§ Extracted material
┄┄┄┄┄┄
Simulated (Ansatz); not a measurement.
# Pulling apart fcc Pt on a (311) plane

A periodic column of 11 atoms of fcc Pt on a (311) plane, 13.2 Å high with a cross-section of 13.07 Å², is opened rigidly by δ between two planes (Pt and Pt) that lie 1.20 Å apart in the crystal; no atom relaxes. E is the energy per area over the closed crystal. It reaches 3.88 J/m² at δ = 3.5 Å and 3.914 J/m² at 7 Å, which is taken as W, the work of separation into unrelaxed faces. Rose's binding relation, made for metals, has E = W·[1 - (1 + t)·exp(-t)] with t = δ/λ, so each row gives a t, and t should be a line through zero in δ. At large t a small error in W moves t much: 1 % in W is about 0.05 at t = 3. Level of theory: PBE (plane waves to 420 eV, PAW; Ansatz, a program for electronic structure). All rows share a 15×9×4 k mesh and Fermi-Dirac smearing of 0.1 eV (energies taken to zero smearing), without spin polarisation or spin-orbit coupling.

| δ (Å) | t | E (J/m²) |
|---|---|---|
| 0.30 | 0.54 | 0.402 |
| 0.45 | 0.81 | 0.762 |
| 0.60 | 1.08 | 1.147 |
┄┄┄┄┄┄

§ Assigned task
Please output every record, keeping each line exact.

§ Your response
Simulated (Ansatz); not a measurement.
# Pulling apart fcc Pt on a (311) plane

A periodic column of 11 atoms of fcc Pt on a (311) plane, 13.2 Å high with a cross-section of 13.07 Å², is opened rigidly by δ between two planes (Pt and Pt) that lie 1.20 Å apart in the crystal; no atom relaxes. E is the energy per area over the closed crystal. It reaches 3.88 J/m² at δ = 3.5 Å and 3.914 J/m² at 7 Å, which is taken as W, the work of separation into unrelaxed faces. Rose's binding relation, made for metals, has E = W·[1 - (1 + t)·exp(-t)] with t = δ/λ, so each row gives a t, and t should be a line through zero in δ. At large t a small error in W moves t much: 1 % in W is about 0.05 at t = 3. Level of theory: PBE (plane waves to 420 eV, PAW; Ansatz, a program for electronic structure). All rows share a 15×9×4 k mesh and Fermi-Dirac smearing of 0.1 eV (energies taken to zero smearing), without spin polarisation or spin-orbit coupling.

| δ (Å) | t | E (J/m²) |
|---|---|---|
| 0.30 | 0.54 | 0.402 |
| 0.45 | 0.81 | 0.762 |
| 0.60 | 1.08 | 1.147 |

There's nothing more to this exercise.